◆ Records provided ◆
▼▼▼
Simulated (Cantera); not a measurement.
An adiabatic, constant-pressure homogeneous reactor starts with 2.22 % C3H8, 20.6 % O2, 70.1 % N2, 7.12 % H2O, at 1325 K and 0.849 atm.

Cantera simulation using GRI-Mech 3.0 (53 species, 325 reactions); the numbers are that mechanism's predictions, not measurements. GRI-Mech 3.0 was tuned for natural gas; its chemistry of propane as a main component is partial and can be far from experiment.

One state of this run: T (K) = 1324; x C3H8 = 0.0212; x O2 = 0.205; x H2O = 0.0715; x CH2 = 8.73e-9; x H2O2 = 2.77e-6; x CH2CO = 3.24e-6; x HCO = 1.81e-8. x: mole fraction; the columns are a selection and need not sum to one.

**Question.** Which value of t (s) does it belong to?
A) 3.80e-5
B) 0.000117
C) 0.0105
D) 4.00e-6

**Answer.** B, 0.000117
▲▲▲

◆ Work item ◆
In full and word for word, repeat the records.

◆ Response area ◆
Simulated (Cantera); not a measurement.
An adiabatic, constant-pressure homogeneous reactor starts with 2.22 % C3H8, 20.6 % O2, 70.1 % N2, 7.12 % H2O, at 1325 K and 0.849 atm.

Cantera simulation using GRI-Mech 3.0 (53 species, 325 reactions); the numbers are that mechanism's predictions, not measurements. GRI-Mech 3.0 was tuned for natural gas; its chemistry of propane as a main component is partial and can be far from experiment.

One state of this run: T (K) = 1324; x C3H8 = 0.0212; x O2 = 0.205; x H2O = 0.0715; x CH2 = 8.73e-9; x H2O2 = 2.77e-6; x CH2CO = 3.24e-6; x HCO = 1.81e-8. x: mole fraction; the columns are a selection and need not sum to one.

**Question.** Which value of t (s) does it belong to?
A) 3.80e-5
B) 0.000117
C) 0.0105
D) 4.00e-6

**Answer.** B, 0.000117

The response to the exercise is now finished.